Dataset extract:

▼▼▼

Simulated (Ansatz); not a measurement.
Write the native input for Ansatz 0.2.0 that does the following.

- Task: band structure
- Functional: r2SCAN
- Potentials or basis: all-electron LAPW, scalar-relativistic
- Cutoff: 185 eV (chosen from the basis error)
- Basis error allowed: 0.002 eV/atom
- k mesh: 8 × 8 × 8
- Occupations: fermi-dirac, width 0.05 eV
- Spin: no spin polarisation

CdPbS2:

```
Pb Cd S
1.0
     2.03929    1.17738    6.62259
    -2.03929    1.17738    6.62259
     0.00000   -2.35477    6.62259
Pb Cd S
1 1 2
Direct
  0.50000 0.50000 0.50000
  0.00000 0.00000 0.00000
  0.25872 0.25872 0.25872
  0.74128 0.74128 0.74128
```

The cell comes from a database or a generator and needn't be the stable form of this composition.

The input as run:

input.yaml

▲▲▲

Give again, unchanged, the lines running from the top of the material above through the line that has "The input as", and nothing more.

Simulated (Ansatz); not a measurement.
Write the native input for Ansatz 0.2.0 that does the following.

- Task: band structure
- Functional: r2SCAN
- Potentials or basis: all-electron LAPW, scalar-relativistic
- Cutoff: 185 eV (chosen from the basis error)
- Basis error allowed: 0.002 eV/atom
- k mesh: 8 × 8 × 8
- Occupations: fermi-dirac, width 0.05 eV
- Spin: no spin polarisation

CdPbS2:

```
Pb Cd S
1.0
     2.03929    1.17738    6.62259
    -2.03929    1.17738    6.62259
     0.00000   -2.35477    6.62259
Pb Cd S
1 1 2
Direct
  0.50000 0.50000 0.50000
  0.00000 0.00000 0.00000
  0.25872 0.25872 0.25872
  0.74128 0.74128 0.74128
```

The cell comes from a database or a generator and needn't be the stable form of this composition.

The input as run:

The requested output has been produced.